_ _ _ _ _
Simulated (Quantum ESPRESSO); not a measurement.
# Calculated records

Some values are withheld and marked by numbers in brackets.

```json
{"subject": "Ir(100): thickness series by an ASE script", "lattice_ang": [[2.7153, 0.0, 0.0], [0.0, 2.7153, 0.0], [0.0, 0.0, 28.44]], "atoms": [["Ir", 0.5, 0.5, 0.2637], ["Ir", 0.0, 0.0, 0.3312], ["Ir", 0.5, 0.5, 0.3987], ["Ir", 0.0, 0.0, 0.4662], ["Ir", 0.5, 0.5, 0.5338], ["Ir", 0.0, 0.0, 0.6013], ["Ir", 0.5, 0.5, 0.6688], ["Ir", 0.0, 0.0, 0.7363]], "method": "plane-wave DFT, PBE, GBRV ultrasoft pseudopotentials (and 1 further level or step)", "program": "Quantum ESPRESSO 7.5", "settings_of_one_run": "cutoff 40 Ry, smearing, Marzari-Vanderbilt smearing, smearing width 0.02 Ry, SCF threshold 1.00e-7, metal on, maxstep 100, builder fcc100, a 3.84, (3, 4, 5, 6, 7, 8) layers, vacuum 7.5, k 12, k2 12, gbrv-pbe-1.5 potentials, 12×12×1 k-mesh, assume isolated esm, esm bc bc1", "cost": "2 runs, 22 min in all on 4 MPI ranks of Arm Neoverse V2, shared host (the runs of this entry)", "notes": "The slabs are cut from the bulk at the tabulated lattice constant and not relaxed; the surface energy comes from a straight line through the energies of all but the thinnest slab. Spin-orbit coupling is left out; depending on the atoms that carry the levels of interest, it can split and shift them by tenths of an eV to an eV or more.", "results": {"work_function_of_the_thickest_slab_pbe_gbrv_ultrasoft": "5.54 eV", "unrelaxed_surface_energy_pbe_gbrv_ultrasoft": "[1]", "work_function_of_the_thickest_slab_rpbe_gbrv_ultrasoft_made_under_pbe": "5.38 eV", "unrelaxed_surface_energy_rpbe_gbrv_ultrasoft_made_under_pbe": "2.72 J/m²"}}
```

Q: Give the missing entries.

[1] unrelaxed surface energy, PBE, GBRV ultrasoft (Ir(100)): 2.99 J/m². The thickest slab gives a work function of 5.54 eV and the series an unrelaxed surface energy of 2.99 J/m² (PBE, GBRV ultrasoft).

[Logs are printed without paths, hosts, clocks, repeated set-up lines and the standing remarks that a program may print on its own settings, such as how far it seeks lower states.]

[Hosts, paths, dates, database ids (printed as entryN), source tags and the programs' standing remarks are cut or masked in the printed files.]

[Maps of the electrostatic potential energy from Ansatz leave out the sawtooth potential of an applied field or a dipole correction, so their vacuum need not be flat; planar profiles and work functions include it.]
_ _ _ _ _

Exercise: Find where the line with "[1] unrelaxed surface" sits in the material above, then copy exactly from it through the line with "[Logs are printed". Add no other line.

Reply:
[1] unrelaxed surface energy, PBE, GBRV ultrasoft (Ir(100)): 2.99 J/m². The thickest slab gives a work function of 5.54 eV and the series an unrelaxed surface energy of 2.99 J/m² (PBE, GBRV ultrasoft).

[Logs are printed without paths, hosts, clocks, repeated set-up lines and the standing remarks that a program may print on its own settings, such as how far it seeks lower states.]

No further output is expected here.